▸ **Records supplied**
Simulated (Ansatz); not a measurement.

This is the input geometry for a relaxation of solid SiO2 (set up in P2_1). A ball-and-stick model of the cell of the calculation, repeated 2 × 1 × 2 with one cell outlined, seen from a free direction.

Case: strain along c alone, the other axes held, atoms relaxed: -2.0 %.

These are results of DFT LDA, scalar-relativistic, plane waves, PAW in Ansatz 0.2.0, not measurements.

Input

▸ **Work order**
From the listing above, repeat exactly the lines starting at the line that includes "Case: strain along" and ending at the line that includes "These are results", with nothing outside that span.

▸ **Problem solution**
Case: strain along c alone, the other axes held, atoms relaxed: -2.0 %.

These are results of DFT LDA, scalar-relativistic, plane waves, PAW in Ansatz 0.2.0, not measurements.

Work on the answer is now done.